Could you reproduce all of the following entries exactly?

++++++++++
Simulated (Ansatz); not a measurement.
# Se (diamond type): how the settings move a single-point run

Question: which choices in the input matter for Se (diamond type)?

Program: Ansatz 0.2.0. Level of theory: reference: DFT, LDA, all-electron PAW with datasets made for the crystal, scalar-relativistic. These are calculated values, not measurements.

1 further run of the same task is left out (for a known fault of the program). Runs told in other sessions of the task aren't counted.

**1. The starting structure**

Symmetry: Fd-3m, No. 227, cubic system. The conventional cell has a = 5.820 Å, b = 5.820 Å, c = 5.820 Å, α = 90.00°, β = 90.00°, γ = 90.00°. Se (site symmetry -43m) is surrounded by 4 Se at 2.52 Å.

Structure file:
++++++++++

- **Response**
Simulated (Ansatz); not a measurement.
# Se (diamond type): how the settings move a single-point run

Question: which choices in the input matter for Se (diamond type)?

Program: Ansatz 0.2.0. Level of theory: reference: DFT, LDA, all-electron PAW with datasets made for the crystal, scalar-relativistic. These are calculated values, not measurements.

1 further run of the same task is left out (for a known fault of the program). Runs told in other sessions of the task aren't counted.

**1. The starting structure**

Symmetry: Fd-3m, No. 227, cubic system. The conventional cell has a = 5.820 Å, b = 5.820 Å, c = 5.820 Å, α = 90.00°, β = 90.00°, γ = 90.00°. Se (site symmetry -43m) is surrounded by 4 Se at 2.52 Å.

Structure file:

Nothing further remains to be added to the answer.